▶ **Work request**:
In the entries that follow, copy exactly each line from the first through the line with "# Se3SSi2Cd, PBE: a".

Top of The data

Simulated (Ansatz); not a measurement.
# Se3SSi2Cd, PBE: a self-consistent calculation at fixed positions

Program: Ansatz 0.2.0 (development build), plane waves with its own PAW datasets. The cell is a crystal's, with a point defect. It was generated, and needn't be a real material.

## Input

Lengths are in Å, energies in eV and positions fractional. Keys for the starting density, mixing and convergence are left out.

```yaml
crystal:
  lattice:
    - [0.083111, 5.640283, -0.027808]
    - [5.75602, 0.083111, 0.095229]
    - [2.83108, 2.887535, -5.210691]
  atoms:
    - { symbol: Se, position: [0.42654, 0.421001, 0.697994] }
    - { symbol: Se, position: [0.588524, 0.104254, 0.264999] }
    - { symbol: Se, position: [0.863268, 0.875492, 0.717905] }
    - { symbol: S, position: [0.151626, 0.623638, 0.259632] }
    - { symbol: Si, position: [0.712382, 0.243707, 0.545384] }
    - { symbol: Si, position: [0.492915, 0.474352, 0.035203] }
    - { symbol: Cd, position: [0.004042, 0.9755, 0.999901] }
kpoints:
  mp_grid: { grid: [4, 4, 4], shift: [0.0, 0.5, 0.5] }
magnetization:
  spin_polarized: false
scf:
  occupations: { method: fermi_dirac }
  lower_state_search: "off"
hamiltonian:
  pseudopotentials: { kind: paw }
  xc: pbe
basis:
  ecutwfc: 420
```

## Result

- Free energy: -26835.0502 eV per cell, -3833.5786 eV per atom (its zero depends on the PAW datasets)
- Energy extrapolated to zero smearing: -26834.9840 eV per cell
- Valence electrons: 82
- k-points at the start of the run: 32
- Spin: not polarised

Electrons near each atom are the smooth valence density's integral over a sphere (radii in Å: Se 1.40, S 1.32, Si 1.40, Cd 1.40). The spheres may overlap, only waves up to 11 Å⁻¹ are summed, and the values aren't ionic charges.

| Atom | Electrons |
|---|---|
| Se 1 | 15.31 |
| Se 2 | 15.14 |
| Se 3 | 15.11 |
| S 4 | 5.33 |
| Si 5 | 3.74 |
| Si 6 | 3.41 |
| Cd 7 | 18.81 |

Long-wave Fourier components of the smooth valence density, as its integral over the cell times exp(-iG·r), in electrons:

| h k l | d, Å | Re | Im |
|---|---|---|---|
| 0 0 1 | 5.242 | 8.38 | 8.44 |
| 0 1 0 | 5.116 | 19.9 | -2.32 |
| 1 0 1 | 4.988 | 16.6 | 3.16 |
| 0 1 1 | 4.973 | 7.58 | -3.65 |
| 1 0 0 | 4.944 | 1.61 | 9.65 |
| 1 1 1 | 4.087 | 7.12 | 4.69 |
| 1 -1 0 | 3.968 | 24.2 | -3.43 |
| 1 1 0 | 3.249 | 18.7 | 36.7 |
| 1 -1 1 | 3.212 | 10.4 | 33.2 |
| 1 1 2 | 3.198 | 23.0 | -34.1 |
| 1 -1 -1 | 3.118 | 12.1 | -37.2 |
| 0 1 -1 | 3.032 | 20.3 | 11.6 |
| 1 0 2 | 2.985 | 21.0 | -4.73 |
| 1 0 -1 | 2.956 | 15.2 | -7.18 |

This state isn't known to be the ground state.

Bottom of The data

▶ **Exercise output**:
Simulated (Ansatz); not a measurement.
# Se3SSi2Cd, PBE: a self-consistent calculation at fixed positions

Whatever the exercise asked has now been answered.